◆ **Exercise data**
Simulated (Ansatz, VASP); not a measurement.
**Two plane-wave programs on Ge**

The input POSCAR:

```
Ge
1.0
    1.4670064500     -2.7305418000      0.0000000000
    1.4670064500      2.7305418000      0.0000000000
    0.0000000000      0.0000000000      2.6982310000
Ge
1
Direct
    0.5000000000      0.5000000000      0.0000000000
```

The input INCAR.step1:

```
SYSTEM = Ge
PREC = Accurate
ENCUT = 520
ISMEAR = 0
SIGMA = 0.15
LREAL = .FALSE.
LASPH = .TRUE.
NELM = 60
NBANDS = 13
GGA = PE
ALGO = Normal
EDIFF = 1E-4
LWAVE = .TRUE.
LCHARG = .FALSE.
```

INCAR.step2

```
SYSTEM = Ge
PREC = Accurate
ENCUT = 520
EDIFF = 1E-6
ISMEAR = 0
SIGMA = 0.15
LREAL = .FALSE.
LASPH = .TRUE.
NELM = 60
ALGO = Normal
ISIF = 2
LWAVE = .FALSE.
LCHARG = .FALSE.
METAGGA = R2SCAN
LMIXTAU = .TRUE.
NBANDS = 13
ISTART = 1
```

◆ **Requirement**
The records above should be restated word for word in their entirety.

◆ **Answer space**
Simulated (Ansatz, VASP); not a measurement.
**Two plane-wave programs on Ge**

The input POSCAR:

```
Ge
1.0
    1.4670064500     -2.7305418000      0.0000000000
    1.4670064500      2.7305418000      0.0000000000
    0.0000000000      0.0000000000      2.6982310000
Ge
1
Direct
    0.5000000000      0.5000000000      0.0000000000
```

The input INCAR.step1:

```
SYSTEM = Ge
PREC = Accurate
ENCUT = 520
ISMEAR = 0
SIGMA = 0.15
LREAL = .FALSE.
LASPH = .TRUE.
NELM = 60
NBANDS = 13
GGA = PE
ALGO = Normal
EDIFF = 1E-4
LWAVE = .TRUE.
LCHARG = .FALSE.
```

INCAR.step2

```
SYSTEM = Ge
PREC = Accurate
ENCUT = 520
EDIFF = 1E-6
ISMEAR = 0
SIGMA = 0.15
LREAL = .FALSE.
LASPH = .TRUE.
NELM = 60
ALGO = Normal
ISIF = 2
LWAVE = .FALSE.
LCHARG = .FALSE.
METAGGA = R2SCAN
LMIXTAU = .TRUE.
NBANDS = 13
ISTART = 1
```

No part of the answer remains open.